▶ _Requirement_
For this exercise, print the records below verbatim.

▶ _Extracted data_
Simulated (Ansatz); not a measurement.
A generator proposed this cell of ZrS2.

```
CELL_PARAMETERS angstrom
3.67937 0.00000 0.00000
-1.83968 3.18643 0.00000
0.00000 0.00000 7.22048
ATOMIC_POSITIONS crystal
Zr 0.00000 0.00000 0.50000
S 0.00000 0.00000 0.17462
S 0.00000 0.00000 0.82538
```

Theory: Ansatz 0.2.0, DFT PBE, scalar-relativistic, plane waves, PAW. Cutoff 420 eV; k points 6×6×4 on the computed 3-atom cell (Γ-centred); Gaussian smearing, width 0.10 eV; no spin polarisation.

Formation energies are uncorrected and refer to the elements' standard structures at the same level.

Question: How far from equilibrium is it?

▶ _Problem solution_
Simulated (Ansatz); not a measurement.
A generator proposed this cell of ZrS2.

```
CELL_PARAMETERS angstrom
3.67937 0.00000 0.00000
-1.83968 3.18643 0.00000
0.00000 0.00000 7.22048
ATOMIC_POSITIONS crystal
Zr 0.00000 0.00000 0.50000
S 0.00000 0.00000 0.17462
S 0.00000 0.00000 0.82538
```

Theory: Ansatz 0.2.0, DFT PBE, scalar-relativistic, plane waves, PAW. Cutoff 420 eV; k points 6×6×4 on the computed 3-atom cell (Γ-centred); Gaussian smearing, width 0.10 eV; no spin polarisation.

Formation energies are uncorrected and refer to the elements' standard structures at the same level.

Question: How far from equilibrium is it?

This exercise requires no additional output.